▶ _Work task_
Give every line of the listing word for word, beginning at the first and including the line with "8.8 | -0.01 |" as the last.

*** Opening Input data ***

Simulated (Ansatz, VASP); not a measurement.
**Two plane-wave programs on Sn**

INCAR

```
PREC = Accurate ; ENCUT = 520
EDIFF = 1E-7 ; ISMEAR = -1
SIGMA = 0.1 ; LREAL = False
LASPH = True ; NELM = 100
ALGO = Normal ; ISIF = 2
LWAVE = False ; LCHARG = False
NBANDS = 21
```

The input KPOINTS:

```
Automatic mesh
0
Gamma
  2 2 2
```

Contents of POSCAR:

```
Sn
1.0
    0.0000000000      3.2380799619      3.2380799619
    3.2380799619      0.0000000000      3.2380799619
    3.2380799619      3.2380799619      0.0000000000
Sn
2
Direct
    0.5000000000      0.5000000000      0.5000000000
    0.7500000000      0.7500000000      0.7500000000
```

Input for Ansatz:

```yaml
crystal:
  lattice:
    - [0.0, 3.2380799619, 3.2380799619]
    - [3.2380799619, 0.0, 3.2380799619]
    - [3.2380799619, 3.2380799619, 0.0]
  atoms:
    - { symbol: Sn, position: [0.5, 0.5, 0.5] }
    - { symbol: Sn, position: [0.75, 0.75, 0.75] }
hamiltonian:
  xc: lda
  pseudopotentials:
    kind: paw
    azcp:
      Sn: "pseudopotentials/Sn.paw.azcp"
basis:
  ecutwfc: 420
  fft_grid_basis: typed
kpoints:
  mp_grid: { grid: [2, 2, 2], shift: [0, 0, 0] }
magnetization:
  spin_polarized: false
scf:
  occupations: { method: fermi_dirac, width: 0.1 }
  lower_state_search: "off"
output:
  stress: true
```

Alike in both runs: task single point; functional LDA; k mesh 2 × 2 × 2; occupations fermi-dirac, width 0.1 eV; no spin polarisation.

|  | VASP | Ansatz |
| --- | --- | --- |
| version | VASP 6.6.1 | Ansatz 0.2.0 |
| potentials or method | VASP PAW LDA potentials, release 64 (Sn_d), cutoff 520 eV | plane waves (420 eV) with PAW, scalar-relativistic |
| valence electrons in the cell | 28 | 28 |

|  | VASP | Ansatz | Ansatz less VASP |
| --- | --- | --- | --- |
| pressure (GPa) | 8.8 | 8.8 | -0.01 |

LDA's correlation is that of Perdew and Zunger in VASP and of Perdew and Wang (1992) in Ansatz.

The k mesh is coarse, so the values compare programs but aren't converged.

*** Closing Input data ***

▶ _Result_
Simulated (Ansatz, VASP); not a measurement.
**Two plane-wave programs on Sn**

INCAR

```
PREC = Accurate ; ENCUT = 520
EDIFF = 1E-7 ; ISMEAR = -1
SIGMA = 0.1 ; LREAL = False
LASPH = True ; NELM = 100
ALGO = Normal ; ISIF = 2
LWAVE = False ; LCHARG = False
NBANDS = 21
```

The input KPOINTS:

```
Automatic mesh
0
Gamma
  2 2 2
```

Contents of POSCAR:

```
Sn
1.0
    0.0000000000      3.2380799619      3.2380799619
    3.2380799619      0.0000000000      3.2380799619
    3.2380799619      3.2380799619      0.0000000000
Sn
2
Direct
    0.5000000000      0.5000000000      0.5000000000
    0.7500000000      0.7500000000      0.7500000000
```

Input for Ansatz:

```yaml
crystal:
  lattice:
    - [0.0, 3.2380799619, 3.2380799619]
    - [3.2380799619, 0.0, 3.2380799619]
    - [3.2380799619, 3.2380799619, 0.0]
  atoms:
    - { symbol: Sn, position: [0.5, 0.5, 0.5] }
    - { symbol: Sn, position: [0.75, 0.75, 0.75] }
hamiltonian:
  xc: lda
  pseudopotentials:
    kind: paw
    azcp:
      Sn: "pseudopotentials/Sn.paw.azcp"
basis:
  ecutwfc: 420
  fft_grid_basis: typed
kpoints:
  mp_grid: { grid: [2, 2, 2], shift: [0, 0, 0] }
magnetization:
  spin_polarized: false
scf:
  occupations: { method: fermi_dirac, width: 0.1 }
  lower_state_search: "off"
output:
  stress: true
```

Alike in both runs: task single point; functional LDA; k mesh 2 × 2 × 2; occupations fermi-dirac, width 0.1 eV; no spin polarisation.

|  | VASP | Ansatz |
| --- | --- | --- |
| version | VASP 6.6.1 | Ansatz 0.2.0 |
| potentials or method | VASP PAW LDA potentials, release 64 (Sn_d), cutoff 520 eV | plane waves (420 eV) with PAW, scalar-relativistic |
| valence electrons in the cell | 28 | 28 |

|  | VASP | Ansatz | Ansatz less VASP |
| --- | --- | --- | --- |
| pressure (GPa) | 8.8 | 8.8 | -0.01 |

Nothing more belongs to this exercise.